● **REQUIRED ACTION**
Return, exactly as written, every line from the first line of the data below through the line that contains "What reaction is".

● **ENTRIES SUPPLIED**
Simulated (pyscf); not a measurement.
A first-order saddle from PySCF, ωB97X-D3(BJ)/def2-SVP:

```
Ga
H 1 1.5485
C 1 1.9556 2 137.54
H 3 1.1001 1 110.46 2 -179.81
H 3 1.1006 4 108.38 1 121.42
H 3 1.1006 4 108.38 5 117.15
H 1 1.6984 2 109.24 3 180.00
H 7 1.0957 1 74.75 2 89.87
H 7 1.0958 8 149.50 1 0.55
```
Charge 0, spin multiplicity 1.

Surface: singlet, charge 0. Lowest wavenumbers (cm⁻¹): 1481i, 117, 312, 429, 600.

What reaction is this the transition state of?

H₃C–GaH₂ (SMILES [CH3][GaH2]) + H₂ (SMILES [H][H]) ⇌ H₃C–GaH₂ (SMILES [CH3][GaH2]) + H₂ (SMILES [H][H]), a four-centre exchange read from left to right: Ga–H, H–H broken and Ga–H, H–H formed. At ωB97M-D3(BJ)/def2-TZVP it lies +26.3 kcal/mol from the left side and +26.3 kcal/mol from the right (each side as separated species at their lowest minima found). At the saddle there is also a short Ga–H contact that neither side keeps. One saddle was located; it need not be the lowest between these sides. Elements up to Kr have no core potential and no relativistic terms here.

● **TASK OUTPUT**
Simulated (pyscf); not a measurement.
A first-order saddle from PySCF, ωB97X-D3(BJ)/def2-SVP:

```
Ga
H 1 1.5485
C 1 1.9556 2 137.54
H 3 1.1001 1 110.46 2 -179.81
H 3 1.1006 4 108.38 1 121.42
H 3 1.1006 4 108.38 5 117.15
H 1 1.6984 2 109.24 3 180.00
H 7 1.0957 1 74.75 2 89.87
H 7 1.0958 8 149.50 1 0.55
```
Charge 0, spin multiplicity 1.

Surface: singlet, charge 0. Lowest wavenumbers (cm⁻¹): 1481i, 117, 312, 429, 600.

What reaction is this the transition state of?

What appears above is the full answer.